BRIEF:
Once you have read the entries, copy all of them exactly.

EXCERPTED DATA:
= = = = =

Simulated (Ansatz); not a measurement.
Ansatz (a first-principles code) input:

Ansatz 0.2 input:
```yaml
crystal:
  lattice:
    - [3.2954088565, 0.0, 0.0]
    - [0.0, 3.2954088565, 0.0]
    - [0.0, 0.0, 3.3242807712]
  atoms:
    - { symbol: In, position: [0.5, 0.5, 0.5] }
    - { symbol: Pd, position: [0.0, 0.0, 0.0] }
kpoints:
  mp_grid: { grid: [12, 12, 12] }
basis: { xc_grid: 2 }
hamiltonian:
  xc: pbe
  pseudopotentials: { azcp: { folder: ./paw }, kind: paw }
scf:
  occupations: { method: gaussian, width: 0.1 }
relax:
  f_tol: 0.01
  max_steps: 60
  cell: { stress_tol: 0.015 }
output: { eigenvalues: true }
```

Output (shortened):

= = = = =

EXERCISE SOLUTION:
Simulated (Ansatz); not a measurement.
Ansatz (a first-principles code) input:

Ansatz 0.2 input:
```yaml
crystal:
  lattice:
    - [3.2954088565, 0.0, 0.0]
    - [0.0, 3.2954088565, 0.0]
    - [0.0, 0.0, 3.3242807712]
  atoms:
    - { symbol: In, position: [0.5, 0.5, 0.5] }
    - { symbol: Pd, position: [0.0, 0.0, 0.0] }
kpoints:
  mp_grid: { grid: [12, 12, 12] }
basis: { xc_grid: 2 }
hamiltonian:
  xc: pbe
  pseudopotentials: { azcp: { folder: ./paw }, kind: paw }
scf:
  occupations: { method: gaussian, width: 0.1 }
relax:
  f_tol: 0.01
  max_steps: 60
  cell: { stress_tol: 0.015 }
output: { eigenvalues: true }
```

Output (shortened):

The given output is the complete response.